ACTIVITY: A complete, unaltered copy of the listing is needed. Write it out.

EXERCISE DATA:
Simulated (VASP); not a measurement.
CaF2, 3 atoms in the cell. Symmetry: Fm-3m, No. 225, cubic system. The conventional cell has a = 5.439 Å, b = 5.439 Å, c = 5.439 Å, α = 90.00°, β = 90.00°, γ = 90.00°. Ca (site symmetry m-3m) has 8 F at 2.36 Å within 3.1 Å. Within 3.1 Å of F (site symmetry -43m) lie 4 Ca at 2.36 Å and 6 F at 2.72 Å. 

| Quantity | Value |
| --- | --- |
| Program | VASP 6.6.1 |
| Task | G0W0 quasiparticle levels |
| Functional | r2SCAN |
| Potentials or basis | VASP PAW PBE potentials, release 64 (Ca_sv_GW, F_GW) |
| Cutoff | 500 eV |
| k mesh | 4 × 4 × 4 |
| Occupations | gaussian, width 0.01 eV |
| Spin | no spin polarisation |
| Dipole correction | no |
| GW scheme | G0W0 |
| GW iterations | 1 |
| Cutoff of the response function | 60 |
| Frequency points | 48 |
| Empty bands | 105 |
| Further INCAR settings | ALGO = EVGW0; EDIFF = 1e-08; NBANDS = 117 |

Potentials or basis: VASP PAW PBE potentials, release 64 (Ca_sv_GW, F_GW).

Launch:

TASK RESPONSE:
Simulated (VASP); not a measurement.
CaF2, 3 atoms in the cell. Symmetry: Fm-3m, No. 225, cubic system. The conventional cell has a = 5.439 Å, b = 5.439 Å, c = 5.439 Å, α = 90.00°, β = 90.00°, γ = 90.00°. Ca (site symmetry m-3m) has 8 F at 2.36 Å within 3.1 Å. Within 3.1 Å of F (site symmetry -43m) lie 4 Ca at 2.36 Å and 6 F at 2.72 Å. 

| Quantity | Value |
| --- | --- |
| Program | VASP 6.6.1 |
| Task | G0W0 quasiparticle levels |
| Functional | r2SCAN |
| Potentials or basis | VASP PAW PBE potentials, release 64 (Ca_sv_GW, F_GW) |
| Cutoff | 500 eV |
| k mesh | 4 × 4 × 4 |
| Occupations | gaussian, width 0.01 eV |
| Spin | no spin polarisation |
| Dipole correction | no |
| GW scheme | G0W0 |
| GW iterations | 1 |
| Cutoff of the response function | 60 |
| Frequency points | 48 |
| Empty bands | 105 |
| Further INCAR settings | ALGO = EVGW0; EDIFF = 1e-08; NBANDS = 117 |

Potentials or basis: VASP PAW PBE potentials, release 64 (Ca_sv_GW, F_GW).

Launch:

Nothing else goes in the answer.